****************

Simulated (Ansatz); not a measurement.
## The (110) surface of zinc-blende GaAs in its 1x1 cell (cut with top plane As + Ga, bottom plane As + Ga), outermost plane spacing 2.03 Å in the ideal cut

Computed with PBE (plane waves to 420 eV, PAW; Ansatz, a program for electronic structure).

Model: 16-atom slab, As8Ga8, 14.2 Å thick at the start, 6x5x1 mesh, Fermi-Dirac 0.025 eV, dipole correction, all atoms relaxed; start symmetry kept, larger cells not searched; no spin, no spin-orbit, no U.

****************

> [REQUIRED ACTION] Return the listing in full, matching each word exactly.

> [RESULT]
Simulated (Ansatz); not a measurement.
## The (110) surface of zinc-blende GaAs in its 1x1 cell (cut with top plane As + Ga, bottom plane As + Ga), outermost plane spacing 2.03 Å in the ideal cut

Computed with PBE (plane waves to 420 eV, PAW; Ansatz, a program for electronic structure).

Model: 16-atom slab, As8Ga8, 14.2 Å thick at the start, 6x5x1 mesh, Fermi-Dirac 0.025 eV, dipole correction, all atoms relaxed; start symmetry kept, larger cells not searched; no spin, no spin-orbit, no U.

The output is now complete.